» DATASET EXTRACT
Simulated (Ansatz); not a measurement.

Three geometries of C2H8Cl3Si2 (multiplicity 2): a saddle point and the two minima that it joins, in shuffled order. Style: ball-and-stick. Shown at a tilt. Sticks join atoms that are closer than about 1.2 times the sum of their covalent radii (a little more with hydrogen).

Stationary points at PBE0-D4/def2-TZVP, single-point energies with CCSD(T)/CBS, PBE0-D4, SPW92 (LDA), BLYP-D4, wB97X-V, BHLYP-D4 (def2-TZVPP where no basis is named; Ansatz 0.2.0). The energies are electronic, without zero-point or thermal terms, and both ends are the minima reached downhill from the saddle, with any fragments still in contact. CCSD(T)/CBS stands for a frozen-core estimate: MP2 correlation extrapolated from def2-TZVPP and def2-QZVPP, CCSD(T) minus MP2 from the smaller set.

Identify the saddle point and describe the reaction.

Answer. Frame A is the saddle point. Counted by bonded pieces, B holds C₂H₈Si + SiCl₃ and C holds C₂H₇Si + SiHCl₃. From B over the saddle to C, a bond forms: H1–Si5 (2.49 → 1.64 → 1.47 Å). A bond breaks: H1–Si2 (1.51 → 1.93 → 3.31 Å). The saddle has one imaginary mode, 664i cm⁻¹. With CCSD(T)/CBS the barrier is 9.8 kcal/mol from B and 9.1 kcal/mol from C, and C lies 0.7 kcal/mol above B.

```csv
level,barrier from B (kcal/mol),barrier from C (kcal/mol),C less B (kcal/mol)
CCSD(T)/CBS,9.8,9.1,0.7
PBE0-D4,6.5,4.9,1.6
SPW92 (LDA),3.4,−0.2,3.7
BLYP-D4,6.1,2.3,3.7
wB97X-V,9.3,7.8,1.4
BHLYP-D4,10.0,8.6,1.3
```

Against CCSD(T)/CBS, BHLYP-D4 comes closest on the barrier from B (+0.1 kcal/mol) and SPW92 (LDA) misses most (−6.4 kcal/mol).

» WORK ITEM
Retype the records above, but only those lines that fall between the line containing "Three geometries of" and the line containing "Identify the saddle", with both of those lines included, exactly as written.

» TASK RESPONSE
Three geometries of C2H8Cl3Si2 (multiplicity 2): a saddle point and the two minima that it joins, in shuffled order. Style: ball-and-stick. Shown at a tilt. Sticks join atoms that are closer than about 1.2 times the sum of their covalent radii (a little more with hydrogen).

Stationary points at PBE0-D4/def2-TZVP, single-point energies with CCSD(T)/CBS, PBE0-D4, SPW92 (LDA), BLYP-D4, wB97X-V, BHLYP-D4 (def2-TZVPP where no basis is named; Ansatz 0.2.0). The energies are electronic, without zero-point or thermal terms, and both ends are the minima reached downhill from the saddle, with any fragments still in contact. CCSD(T)/CBS stands for a frozen-core estimate: MP2 correlation extrapolated from def2-TZVPP and def2-QZVPP, CCSD(T) minus MP2 from the smaller set.

Identify the saddle point and describe the reaction.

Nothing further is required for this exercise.